Brief: Set down exactly the lines of the records from the top to the line containing "Q: Which coordinate"; include both.

Recorded information:
****

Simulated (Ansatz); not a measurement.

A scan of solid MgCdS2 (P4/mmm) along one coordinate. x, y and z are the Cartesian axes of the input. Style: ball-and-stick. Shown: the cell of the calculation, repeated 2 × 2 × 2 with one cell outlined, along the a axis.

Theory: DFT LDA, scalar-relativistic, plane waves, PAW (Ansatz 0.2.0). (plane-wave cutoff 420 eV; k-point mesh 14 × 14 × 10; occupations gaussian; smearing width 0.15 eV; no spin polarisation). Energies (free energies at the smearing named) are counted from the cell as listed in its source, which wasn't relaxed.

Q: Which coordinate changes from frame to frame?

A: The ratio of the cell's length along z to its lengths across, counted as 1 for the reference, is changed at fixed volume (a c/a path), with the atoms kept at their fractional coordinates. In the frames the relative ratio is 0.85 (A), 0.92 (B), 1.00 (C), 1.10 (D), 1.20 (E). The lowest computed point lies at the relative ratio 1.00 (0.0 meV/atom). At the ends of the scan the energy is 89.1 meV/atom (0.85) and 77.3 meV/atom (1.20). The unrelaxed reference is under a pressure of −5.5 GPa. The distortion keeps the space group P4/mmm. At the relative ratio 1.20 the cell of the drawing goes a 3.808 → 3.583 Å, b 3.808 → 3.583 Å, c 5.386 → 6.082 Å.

****

Task answer:
Simulated (Ansatz); not a measurement.

A scan of solid MgCdS2 (P4/mmm) along one coordinate. x, y and z are the Cartesian axes of the input. Style: ball-and-stick. Shown: the cell of the calculation, repeated 2 × 2 × 2 with one cell outlined, along the a axis.

Theory: DFT LDA, scalar-relativistic, plane waves, PAW (Ansatz 0.2.0). (plane-wave cutoff 420 eV; k-point mesh 14 × 14 × 10; occupations gaussian; smearing width 0.15 eV; no spin polarisation). Energies (free energies at the smearing named) are counted from the cell as listed in its source, which wasn't relaxed.

Q: Which coordinate changes from frame to frame?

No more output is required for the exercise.